Provide an exact copy of the lines from the beginning of the records through the line that includes "So far. Step", and of no others.

◆ ◆ ◆ ◆

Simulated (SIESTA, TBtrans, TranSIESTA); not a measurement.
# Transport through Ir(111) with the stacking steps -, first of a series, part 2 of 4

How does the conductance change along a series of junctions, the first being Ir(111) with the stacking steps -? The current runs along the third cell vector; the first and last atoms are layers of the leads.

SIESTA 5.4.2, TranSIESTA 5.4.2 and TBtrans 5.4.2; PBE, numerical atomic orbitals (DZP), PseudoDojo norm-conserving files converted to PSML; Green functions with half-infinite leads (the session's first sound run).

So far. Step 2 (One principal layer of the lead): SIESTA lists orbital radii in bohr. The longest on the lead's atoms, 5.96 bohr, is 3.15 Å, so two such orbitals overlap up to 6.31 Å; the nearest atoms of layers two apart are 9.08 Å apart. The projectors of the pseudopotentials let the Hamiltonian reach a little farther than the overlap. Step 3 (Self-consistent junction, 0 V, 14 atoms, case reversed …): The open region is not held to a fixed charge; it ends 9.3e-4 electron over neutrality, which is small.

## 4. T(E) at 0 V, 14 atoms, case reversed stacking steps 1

◆ ◆ ◆ ◆

» WRITTEN RESPONSE
Simulated (SIESTA, TBtrans, TranSIESTA); not a measurement.
# Transport through Ir(111) with the stacking steps -, first of a series, part 2 of 4

How does the conductance change along a series of junctions, the first being Ir(111) with the stacking steps -? The current runs along the third cell vector; the first and last atoms are layers of the leads.

SIESTA 5.4.2, TranSIESTA 5.4.2 and TBtrans 5.4.2; PBE, numerical atomic orbitals (DZP), PseudoDojo norm-conserving files converted to PSML; Green functions with half-infinite leads (the session's first sound run).

So far. Step 2 (One principal layer of the lead): SIESTA lists orbital radii in bohr. The longest on the lead's atoms, 5.96 bohr, is 3.15 Å, so two such orbitals overlap up to 6.31 Å; the nearest atoms of layers two apart are 9.08 Å apart. The projectors of the pseudopotentials let the Hamiltonian reach a little farther than the overlap. Step 3 (Self-consistent junction, 0 V, 14 atoms, case reversed …): The open region is not held to a fixed charge; it ends 9.3e-4 electron over neutrality, which is small.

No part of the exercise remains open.